● Assignment
Up to and including the line with "The slab is", return every line from the start of the entries below exactly.

● Data
════════════════════

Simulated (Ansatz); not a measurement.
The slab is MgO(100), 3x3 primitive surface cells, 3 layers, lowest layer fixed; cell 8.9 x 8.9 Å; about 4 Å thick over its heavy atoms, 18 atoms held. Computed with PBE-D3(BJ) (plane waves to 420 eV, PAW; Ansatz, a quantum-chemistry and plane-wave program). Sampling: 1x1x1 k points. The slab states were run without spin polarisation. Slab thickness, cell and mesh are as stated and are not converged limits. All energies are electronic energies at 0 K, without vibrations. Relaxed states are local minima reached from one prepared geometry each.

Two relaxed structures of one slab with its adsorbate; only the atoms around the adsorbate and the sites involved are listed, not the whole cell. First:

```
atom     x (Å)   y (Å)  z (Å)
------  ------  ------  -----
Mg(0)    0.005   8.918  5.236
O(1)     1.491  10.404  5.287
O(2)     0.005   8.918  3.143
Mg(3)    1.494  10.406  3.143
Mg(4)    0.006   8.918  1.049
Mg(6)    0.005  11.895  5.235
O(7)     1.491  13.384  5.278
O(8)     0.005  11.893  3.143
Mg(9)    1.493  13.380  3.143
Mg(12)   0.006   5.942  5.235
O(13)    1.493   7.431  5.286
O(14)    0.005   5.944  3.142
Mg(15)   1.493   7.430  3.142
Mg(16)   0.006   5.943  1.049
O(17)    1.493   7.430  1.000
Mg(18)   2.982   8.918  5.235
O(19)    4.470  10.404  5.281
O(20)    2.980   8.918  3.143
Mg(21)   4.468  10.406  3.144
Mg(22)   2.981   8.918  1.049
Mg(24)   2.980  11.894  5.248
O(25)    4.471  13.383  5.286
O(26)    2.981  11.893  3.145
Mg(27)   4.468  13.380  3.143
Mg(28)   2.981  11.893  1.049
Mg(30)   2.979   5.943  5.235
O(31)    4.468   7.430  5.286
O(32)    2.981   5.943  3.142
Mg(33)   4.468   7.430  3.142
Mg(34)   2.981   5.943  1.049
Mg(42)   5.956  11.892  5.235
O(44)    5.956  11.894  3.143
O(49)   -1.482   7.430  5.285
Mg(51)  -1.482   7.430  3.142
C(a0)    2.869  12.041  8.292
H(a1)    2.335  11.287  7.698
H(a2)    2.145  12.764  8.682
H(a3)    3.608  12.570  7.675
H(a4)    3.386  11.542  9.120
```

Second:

════════════════════

● Task result
Simulated (Ansatz); not a measurement.
The slab is MgO(100), 3x3 primitive surface cells, 3 layers, lowest layer fixed; cell 8.9 x 8.9 Å; about 4 Å thick over its heavy atoms, 18 atoms held. Computed with PBE-D3(BJ) (plane waves to 420 eV, PAW; Ansatz, a quantum-chemistry and plane-wave program). Sampling: 1x1x1 k points. The slab states were run without spin polarisation. Slab thickness, cell and mesh are as stated and are not converged limits. All energies are electronic energies at 0 K, without vibrations. Relaxed states are local minima reached from one prepared geometry each.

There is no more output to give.